EXERCISE: Below is a block of entries; repeat exactly the lines starting at the line that contains "The input as" and ending at the line that contains "The pressure is", both included.

■ ■ ■ ■ ■

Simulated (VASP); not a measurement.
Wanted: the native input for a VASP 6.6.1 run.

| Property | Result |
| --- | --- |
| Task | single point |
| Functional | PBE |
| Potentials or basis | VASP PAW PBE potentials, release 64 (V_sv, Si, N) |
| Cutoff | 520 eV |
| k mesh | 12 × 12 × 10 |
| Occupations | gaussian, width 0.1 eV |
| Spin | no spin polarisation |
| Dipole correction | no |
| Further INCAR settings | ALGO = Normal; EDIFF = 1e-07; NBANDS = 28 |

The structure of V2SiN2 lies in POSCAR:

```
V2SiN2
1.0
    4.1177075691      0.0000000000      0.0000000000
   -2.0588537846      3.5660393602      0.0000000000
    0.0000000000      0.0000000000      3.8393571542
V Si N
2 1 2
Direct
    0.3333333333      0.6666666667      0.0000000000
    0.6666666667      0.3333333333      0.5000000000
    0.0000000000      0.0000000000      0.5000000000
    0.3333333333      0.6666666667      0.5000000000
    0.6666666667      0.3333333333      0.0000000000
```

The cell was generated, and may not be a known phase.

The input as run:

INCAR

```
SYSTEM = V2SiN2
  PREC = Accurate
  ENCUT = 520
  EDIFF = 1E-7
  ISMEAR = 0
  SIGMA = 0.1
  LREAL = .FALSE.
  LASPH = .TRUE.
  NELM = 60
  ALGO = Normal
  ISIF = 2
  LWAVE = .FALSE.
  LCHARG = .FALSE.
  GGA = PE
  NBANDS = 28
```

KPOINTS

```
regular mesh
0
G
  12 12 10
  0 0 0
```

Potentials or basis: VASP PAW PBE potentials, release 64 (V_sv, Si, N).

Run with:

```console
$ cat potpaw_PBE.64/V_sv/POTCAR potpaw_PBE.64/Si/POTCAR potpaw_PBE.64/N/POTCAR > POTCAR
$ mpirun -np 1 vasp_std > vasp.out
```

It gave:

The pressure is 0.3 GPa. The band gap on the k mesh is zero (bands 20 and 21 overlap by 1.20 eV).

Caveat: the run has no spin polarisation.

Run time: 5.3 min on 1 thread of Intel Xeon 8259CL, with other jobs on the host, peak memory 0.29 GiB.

■ ■ ■ ■ ■

WORKED SOLUTION:
The input as run:

INCAR

```
SYSTEM = V2SiN2
  PREC = Accurate
  ENCUT = 520
  EDIFF = 1E-7
  ISMEAR = 0
  SIGMA = 0.1
  LREAL = .FALSE.
  LASPH = .TRUE.
  NELM = 60
  ALGO = Normal
  ISIF = 2
  LWAVE = .FALSE.
  LCHARG = .FALSE.
  GGA = PE
  NBANDS = 28
```

KPOINTS

```
regular mesh
0
G
  12 12 10
  0 0 0
```

Potentials or basis: VASP PAW PBE potentials, release 64 (V_sv, Si, N).

Run with:

```console
$ cat potpaw_PBE.64/V_sv/POTCAR potpaw_PBE.64/Si/POTCAR potpaw_PBE.64/N/POTCAR > POTCAR
$ mpirun -np 1 vasp_std > vasp.out
```

It gave:

The pressure is 0.3 GPa. The band gap on the k mesh is zero (bands 20 and 21 overlap by 1.20 eV).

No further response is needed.